Assigned task
An answer that reproduces all the entries exactly is what is needed.

Material supplied
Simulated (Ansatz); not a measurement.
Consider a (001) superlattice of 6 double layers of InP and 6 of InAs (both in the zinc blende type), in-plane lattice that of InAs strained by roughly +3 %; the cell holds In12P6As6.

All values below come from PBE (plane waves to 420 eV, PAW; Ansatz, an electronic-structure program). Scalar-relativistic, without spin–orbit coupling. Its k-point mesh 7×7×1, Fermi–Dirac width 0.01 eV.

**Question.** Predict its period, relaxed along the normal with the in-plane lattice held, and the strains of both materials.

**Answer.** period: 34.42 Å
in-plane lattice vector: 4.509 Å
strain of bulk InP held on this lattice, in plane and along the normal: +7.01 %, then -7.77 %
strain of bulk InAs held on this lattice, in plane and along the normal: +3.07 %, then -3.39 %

Solution
Simulated (Ansatz); not a measurement.
Consider a (001) superlattice of 6 double layers of InP and 6 of InAs (both in the zinc blende type), in-plane lattice that of InAs strained by roughly +3 %; the cell holds In12P6As6.

All values below come from PBE (plane waves to 420 eV, PAW; Ansatz, an electronic-structure program). Scalar-relativistic, without spin–orbit coupling. Its k-point mesh 7×7×1, Fermi–Dirac width 0.01 eV.

**Question.** Predict its period, relaxed along the normal with the in-plane lattice held, and the strains of both materials.

**Answer.** period: 34.42 Å
in-plane lattice vector: 4.509 Å
strain of bulk InP held on this lattice, in plane and along the normal: +7.01 %, then -7.77 %
strain of bulk InAs held on this lattice, in plane and along the normal: +3.07 %, then -3.39 %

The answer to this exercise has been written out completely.